--------------------------------------------------

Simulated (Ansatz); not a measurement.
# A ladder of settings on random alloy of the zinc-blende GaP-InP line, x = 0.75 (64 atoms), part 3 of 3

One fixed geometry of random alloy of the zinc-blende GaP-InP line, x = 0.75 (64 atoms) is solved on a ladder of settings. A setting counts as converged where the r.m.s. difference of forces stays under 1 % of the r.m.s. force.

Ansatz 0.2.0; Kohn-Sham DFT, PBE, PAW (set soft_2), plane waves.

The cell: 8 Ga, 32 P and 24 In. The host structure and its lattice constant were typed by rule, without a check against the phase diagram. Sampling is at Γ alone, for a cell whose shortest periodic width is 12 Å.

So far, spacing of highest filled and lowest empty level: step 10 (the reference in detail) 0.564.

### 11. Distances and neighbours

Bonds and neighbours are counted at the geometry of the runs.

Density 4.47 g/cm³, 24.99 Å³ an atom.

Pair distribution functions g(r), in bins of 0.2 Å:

--------------------------------------------------

-- TASK ITEM --
Copy the records out again word for word.

-- RESULT --
Simulated (Ansatz); not a measurement.
# A ladder of settings on random alloy of the zinc-blende GaP-InP line, x = 0.75 (64 atoms), part 3 of 3

One fixed geometry of random alloy of the zinc-blende GaP-InP line, x = 0.75 (64 atoms) is solved on a ladder of settings. A setting counts as converged where the r.m.s. difference of forces stays under 1 % of the r.m.s. force.

Ansatz 0.2.0; Kohn-Sham DFT, PBE, PAW (set soft_2), plane waves.

The cell: 8 Ga, 32 P and 24 In. The host structure and its lattice constant were typed by rule, without a check against the phase diagram. Sampling is at Γ alone, for a cell whose shortest periodic width is 12 Å.

So far, spacing of highest filled and lowest empty level: step 10 (the reference in detail) 0.564.

### 11. Distances and neighbours

Bonds and neighbours are counted at the geometry of the runs.

Density 4.47 g/cm³, 24.99 Å³ an atom.

Pair distribution functions g(r), in bins of 0.2 Å:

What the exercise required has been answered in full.